▶ _ASSIGNMENT_: Write the entries below out again without a single difference.

▶ _SUPPLIED MATERIAL_:
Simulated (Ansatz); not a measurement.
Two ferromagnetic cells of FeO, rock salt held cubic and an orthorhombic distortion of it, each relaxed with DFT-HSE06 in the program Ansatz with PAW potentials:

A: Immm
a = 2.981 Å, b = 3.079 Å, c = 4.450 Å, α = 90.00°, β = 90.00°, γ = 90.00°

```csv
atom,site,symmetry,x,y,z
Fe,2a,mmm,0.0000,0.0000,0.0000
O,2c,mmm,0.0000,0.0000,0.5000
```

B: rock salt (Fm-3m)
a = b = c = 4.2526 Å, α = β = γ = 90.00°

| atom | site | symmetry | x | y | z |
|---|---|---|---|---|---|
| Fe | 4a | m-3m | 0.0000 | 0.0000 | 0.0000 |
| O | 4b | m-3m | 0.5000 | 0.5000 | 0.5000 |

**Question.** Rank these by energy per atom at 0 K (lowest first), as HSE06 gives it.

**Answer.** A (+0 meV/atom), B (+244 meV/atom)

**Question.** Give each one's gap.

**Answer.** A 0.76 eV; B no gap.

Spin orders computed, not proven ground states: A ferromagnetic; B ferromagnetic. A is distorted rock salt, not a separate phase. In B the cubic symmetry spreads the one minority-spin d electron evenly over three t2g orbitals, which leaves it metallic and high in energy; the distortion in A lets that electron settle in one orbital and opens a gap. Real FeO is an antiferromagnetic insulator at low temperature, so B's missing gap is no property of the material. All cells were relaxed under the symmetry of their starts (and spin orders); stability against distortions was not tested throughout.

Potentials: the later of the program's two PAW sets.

▶ _ANSWER SPACE_:
Simulated (Ansatz); not a measurement.
Two ferromagnetic cells of FeO, rock salt held cubic and an orthorhombic distortion of it, each relaxed with DFT-HSE06 in the program Ansatz with PAW potentials:

A: Immm
a = 2.981 Å, b = 3.079 Å, c = 4.450 Å, α = 90.00°, β = 90.00°, γ = 90.00°

```csv
atom,site,symmetry,x,y,z
Fe,2a,mmm,0.0000,0.0000,0.0000
O,2c,mmm,0.0000,0.0000,0.5000
```

B: rock salt (Fm-3m)
a = b = c = 4.2526 Å, α = β = γ = 90.00°

| atom | site | symmetry | x | y | z |
|---|---|---|---|---|---|
| Fe | 4a | m-3m | 0.0000 | 0.0000 | 0.0000 |
| O | 4b | m-3m | 0.5000 | 0.5000 | 0.5000 |

**Question.** Rank these by energy per atom at 0 K (lowest first), as HSE06 gives it.

**Answer.** A (+0 meV/atom), B (+244 meV/atom)

**Question.** Give each one's gap.

**Answer.** A 0.76 eV; B no gap.

Spin orders computed, not proven ground states: A ferromagnetic; B ferromagnetic. A is distorted rock salt, not a separate phase. In B the cubic symmetry spreads the one minority-spin d electron evenly over three t2g orbitals, which leaves it metallic and high in energy; the distortion in A lets that electron settle in one orbital and opens a gap. Real FeO is an antiferromagnetic insulator at low temperature, so B's missing gap is no property of the material. All cells were relaxed under the symmetry of their starts (and spin orders); stability against distortions was not tested throughout.

Potentials: the later of the program's two PAW sets.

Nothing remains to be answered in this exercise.